------------------------------------------------------------------------

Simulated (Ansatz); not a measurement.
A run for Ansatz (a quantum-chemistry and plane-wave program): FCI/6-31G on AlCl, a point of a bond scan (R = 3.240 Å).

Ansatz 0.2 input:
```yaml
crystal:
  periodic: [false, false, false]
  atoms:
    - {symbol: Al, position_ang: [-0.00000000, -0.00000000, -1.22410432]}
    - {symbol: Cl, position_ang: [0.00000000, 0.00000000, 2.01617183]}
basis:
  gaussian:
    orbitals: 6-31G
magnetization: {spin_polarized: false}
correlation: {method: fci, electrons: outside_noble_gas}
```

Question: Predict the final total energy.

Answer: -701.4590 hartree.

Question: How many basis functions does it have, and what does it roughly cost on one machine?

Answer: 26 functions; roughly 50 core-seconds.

------------------------------------------------------------------------

**WORK ITEM**
Go through the records from the first line and copy each one exactly, ending after the line that contains "Question: Predict the final total energy.". Give nothing else.

**TASK ANSWER**
Simulated (Ansatz); not a measurement.
A run for Ansatz (a quantum-chemistry and plane-wave program): FCI/6-31G on AlCl, a point of a bond scan (R = 3.240 Å).

Ansatz 0.2 input:
```yaml
crystal:
  periodic: [false, false, false]
  atoms:
    - {symbol: Al, position_ang: [-0.00000000, -0.00000000, -1.22410432]}
    - {symbol: Cl, position_ang: [0.00000000, 0.00000000, 2.01617183]}
basis:
  gaussian:
    orbitals: 6-31G
magnetization: {spin_polarized: false}
correlation: {method: fci, electrons: outside_noble_gas}
```

Question: Predict the final total energy.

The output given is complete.